>>>>
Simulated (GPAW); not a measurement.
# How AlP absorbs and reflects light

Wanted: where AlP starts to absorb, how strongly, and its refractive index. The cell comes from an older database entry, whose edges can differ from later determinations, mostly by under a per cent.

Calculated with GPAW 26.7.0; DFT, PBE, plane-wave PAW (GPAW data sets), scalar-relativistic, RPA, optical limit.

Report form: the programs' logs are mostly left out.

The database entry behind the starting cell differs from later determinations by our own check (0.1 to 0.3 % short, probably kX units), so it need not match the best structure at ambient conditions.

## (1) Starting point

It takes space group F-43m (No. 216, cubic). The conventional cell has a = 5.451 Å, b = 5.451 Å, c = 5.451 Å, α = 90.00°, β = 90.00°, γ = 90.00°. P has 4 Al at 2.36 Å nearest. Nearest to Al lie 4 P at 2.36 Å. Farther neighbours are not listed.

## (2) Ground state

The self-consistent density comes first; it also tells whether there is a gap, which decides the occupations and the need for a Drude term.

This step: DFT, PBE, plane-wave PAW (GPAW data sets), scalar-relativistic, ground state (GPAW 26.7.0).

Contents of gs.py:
<<<<

*Requirement:*
The answer is every entry, copied word for word.

*Written solution:*
Simulated (GPAW); not a measurement.
# How AlP absorbs and reflects light

Wanted: where AlP starts to absorb, how strongly, and its refractive index. The cell comes from an older database entry, whose edges can differ from later determinations, mostly by under a per cent.

Calculated with GPAW 26.7.0; DFT, PBE, plane-wave PAW (GPAW data sets), scalar-relativistic, RPA, optical limit.

Report form: the programs' logs are mostly left out.

The database entry behind the starting cell differs from later determinations by our own check (0.1 to 0.3 % short, probably kX units), so it need not match the best structure at ambient conditions.

## (1) Starting point

It takes space group F-43m (No. 216, cubic). The conventional cell has a = 5.451 Å, b = 5.451 Å, c = 5.451 Å, α = 90.00°, β = 90.00°, γ = 90.00°. P has 4 Al at 2.36 Å nearest. Nearest to Al lie 4 P at 2.36 Å. Farther neighbours are not listed.

## (2) Ground state

The self-consistent density comes first; it also tells whether there is a gap, which decides the occupations and the need for a Drude term.

This step: DFT, PBE, plane-wave PAW (GPAW data sets), scalar-relativistic, ground state (GPAW 26.7.0).

Contents of gs.py:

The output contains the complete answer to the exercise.